REQUIRED ACTION: Word for word, return the lines from the start of the entries below through the line that has "(2) -0.03 eV".

DATASET EXTRACT:
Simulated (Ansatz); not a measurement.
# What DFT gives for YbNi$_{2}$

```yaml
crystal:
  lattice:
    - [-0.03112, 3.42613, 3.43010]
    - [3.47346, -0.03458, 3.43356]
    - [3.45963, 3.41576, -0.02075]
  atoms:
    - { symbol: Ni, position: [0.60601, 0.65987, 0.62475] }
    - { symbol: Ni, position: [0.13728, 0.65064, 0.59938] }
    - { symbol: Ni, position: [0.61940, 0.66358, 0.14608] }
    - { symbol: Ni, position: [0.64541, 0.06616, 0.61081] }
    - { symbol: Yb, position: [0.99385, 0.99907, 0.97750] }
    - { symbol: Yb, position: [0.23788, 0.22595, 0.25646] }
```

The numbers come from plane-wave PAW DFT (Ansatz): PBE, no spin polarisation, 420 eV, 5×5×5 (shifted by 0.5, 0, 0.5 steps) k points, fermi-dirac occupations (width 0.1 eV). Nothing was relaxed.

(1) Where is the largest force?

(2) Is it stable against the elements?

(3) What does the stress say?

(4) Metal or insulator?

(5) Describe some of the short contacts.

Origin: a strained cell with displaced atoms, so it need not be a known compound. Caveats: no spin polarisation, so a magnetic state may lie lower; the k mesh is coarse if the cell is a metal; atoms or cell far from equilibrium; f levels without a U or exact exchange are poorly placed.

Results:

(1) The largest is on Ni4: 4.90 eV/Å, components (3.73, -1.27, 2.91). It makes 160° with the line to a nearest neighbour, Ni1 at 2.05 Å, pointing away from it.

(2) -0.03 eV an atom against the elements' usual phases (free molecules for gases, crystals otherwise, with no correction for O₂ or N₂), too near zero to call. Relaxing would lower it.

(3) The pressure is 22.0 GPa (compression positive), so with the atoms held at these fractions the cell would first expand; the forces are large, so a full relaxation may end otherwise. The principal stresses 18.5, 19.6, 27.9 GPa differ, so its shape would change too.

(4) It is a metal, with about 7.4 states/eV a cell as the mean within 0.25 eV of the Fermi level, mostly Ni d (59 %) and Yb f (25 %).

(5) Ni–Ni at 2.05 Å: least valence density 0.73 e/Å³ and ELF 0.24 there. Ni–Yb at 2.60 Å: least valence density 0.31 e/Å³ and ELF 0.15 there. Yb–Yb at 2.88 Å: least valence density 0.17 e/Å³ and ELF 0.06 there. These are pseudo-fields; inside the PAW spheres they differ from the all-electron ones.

YOUR SOLUTION:
Simulated (Ansatz); not a measurement.
# What DFT gives for YbNi$_{2}$

```yaml
crystal:
  lattice:
    - [-0.03112, 3.42613, 3.43010]
    - [3.47346, -0.03458, 3.43356]
    - [3.45963, 3.41576, -0.02075]
  atoms:
    - { symbol: Ni, position: [0.60601, 0.65987, 0.62475] }
    - { symbol: Ni, position: [0.13728, 0.65064, 0.59938] }
    - { symbol: Ni, position: [0.61940, 0.66358, 0.14608] }
    - { symbol: Ni, position: [0.64541, 0.06616, 0.61081] }
    - { symbol: Yb, position: [0.99385, 0.99907, 0.97750] }
    - { symbol: Yb, position: [0.23788, 0.22595, 0.25646] }
```

The numbers come from plane-wave PAW DFT (Ansatz): PBE, no spin polarisation, 420 eV, 5×5×5 (shifted by 0.5, 0, 0.5 steps) k points, fermi-dirac occupations (width 0.1 eV). Nothing was relaxed.

(1) Where is the largest force?

(2) Is it stable against the elements?

(3) What does the stress say?

(4) Metal or insulator?

(5) Describe some of the short contacts.

Origin: a strained cell with displaced atoms, so it need not be a known compound. Caveats: no spin polarisation, so a magnetic state may lie lower; the k mesh is coarse if the cell is a metal; atoms or cell far from equilibrium; f levels without a U or exact exchange are poorly placed.

Results:

(1) The largest is on Ni4: 4.90 eV/Å, components (3.73, -1.27, 2.91). It makes 160° with the line to a nearest neighbour, Ni1 at 2.05 Å, pointing away from it.

(2) -0.03 eV an atom against the elements' usual phases (free molecules for gases, crystals otherwise, with no correction for O₂ or N₂), too near zero to call. Relaxing would lower it.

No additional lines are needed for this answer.